EXTRACTED INFORMATION:
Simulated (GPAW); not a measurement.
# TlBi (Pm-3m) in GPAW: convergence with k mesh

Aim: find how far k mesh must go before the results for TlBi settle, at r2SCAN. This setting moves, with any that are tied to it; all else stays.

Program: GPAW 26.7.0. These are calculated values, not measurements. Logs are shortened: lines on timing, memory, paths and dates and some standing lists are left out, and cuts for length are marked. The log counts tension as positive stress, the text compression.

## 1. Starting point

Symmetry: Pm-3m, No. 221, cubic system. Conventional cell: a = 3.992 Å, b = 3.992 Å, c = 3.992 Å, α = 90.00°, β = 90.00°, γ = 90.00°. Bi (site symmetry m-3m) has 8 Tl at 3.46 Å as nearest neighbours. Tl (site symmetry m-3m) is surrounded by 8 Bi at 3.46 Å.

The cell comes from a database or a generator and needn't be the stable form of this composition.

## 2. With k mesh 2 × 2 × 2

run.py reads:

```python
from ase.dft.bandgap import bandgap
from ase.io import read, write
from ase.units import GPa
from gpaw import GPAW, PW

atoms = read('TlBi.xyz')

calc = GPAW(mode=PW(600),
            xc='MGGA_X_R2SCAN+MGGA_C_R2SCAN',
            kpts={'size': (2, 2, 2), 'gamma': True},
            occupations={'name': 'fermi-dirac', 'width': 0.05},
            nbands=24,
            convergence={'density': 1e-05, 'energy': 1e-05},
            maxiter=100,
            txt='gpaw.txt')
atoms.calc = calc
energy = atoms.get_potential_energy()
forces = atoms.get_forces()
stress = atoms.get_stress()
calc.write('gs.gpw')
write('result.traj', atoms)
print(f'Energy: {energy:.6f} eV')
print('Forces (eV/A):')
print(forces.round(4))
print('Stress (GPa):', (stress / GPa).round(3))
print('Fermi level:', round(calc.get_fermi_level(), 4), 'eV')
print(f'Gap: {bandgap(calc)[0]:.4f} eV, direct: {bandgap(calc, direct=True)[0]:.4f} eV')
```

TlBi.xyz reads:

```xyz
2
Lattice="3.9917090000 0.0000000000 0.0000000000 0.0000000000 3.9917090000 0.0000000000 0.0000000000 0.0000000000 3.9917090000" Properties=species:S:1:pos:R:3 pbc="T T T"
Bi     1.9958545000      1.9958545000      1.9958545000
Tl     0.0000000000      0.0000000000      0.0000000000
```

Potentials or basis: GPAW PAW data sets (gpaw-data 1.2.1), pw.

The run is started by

WORK ORDER: The reply should hold only the lines from the top of the records through the line that has "Aim: find how", each one exact.

ANSWER AREA:
Simulated (GPAW); not a measurement.
# TlBi (Pm-3m) in GPAW: convergence with k mesh

Aim: find how far k mesh must go before the results for TlBi settle, at r2SCAN. This setting moves, with any that are tied to it; all else stays.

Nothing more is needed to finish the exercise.